[Assignment] From the first line to the last, output the material exactly.

[Recorded data]
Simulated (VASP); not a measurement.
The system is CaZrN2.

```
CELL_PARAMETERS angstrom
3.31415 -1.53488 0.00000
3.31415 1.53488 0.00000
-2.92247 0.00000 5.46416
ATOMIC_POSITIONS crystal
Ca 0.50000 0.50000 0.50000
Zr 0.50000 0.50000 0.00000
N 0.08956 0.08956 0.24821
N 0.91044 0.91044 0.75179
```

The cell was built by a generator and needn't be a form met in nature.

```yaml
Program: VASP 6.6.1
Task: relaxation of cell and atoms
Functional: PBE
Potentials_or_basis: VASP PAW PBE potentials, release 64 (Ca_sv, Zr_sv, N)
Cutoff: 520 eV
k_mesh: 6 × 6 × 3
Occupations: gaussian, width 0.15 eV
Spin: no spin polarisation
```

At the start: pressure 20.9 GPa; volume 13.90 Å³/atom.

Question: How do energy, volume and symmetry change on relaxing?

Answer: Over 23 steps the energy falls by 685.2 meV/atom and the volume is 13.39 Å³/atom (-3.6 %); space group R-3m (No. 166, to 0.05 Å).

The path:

[Response area]
Simulated (VASP); not a measurement.
The system is CaZrN2.

```
CELL_PARAMETERS angstrom
3.31415 -1.53488 0.00000
3.31415 1.53488 0.00000
-2.92247 0.00000 5.46416
ATOMIC_POSITIONS crystal
Ca 0.50000 0.50000 0.50000
Zr 0.50000 0.50000 0.00000
N 0.08956 0.08956 0.24821
N 0.91044 0.91044 0.75179
```

The cell was built by a generator and needn't be a form met in nature.

```yaml
Program: VASP 6.6.1
Task: relaxation of cell and atoms
Functional: PBE
Potentials_or_basis: VASP PAW PBE potentials, release 64 (Ca_sv, Zr_sv, N)
Cutoff: 520 eV
k_mesh: 6 × 6 × 3
Occupations: gaussian, width 0.15 eV
Spin: no spin polarisation
```

At the start: pressure 20.9 GPa; volume 13.90 Å³/atom.

Question: How do energy, volume and symmetry change on relaxing?

Answer: Over 23 steps the energy falls by 685.2 meV/atom and the volume is 13.39 Å³/atom (-3.6 %); space group R-3m (No. 166, to 0.05 Å).

The path:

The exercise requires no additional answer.